WORK TASK —
Until you reach the line containing "Symmetry was held", reproduce each line of the listing exactly, please, and include that line as well.

[[ DATASET open ]]
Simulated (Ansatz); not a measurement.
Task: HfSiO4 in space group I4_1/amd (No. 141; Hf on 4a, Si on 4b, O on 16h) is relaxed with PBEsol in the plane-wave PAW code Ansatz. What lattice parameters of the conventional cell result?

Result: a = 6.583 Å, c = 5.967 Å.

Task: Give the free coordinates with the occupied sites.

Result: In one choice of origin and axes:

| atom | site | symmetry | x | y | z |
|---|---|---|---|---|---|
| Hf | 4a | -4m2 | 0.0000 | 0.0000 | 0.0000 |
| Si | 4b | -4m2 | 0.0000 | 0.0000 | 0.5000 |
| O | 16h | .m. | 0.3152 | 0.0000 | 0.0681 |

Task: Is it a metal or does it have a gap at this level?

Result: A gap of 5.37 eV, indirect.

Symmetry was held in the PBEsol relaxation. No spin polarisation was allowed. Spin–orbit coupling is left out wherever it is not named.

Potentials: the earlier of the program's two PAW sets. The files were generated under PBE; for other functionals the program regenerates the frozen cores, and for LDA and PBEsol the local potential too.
[[ DATASET closed ]]

PROBLEM SOLUTION —
Simulated (Ansatz); not a measurement.
Task: HfSiO4 in space group I4_1/amd (No. 141; Hf on 4a, Si on 4b, O on 16h) is relaxed with PBEsol in the plane-wave PAW code Ansatz. What lattice parameters of the conventional cell result?

Result: a = 6.583 Å, c = 5.967 Å.

Task: Give the free coordinates with the occupied sites.

Result: In one choice of origin and axes:

| atom | site | symmetry | x | y | z |
|---|---|---|---|---|---|
| Hf | 4a | -4m2 | 0.0000 | 0.0000 | 0.0000 |
| Si | 4b | -4m2 | 0.0000 | 0.0000 | 0.5000 |
| O | 16h | .m. | 0.3152 | 0.0000 | 0.0681 |

Task: Is it a metal or does it have a gap at this level?

Result: A gap of 5.37 eV, indirect.

Symmetry was held in the PBEsol relaxation. No spin polarisation was allowed. Spin–orbit coupling is left out wherever it is not named.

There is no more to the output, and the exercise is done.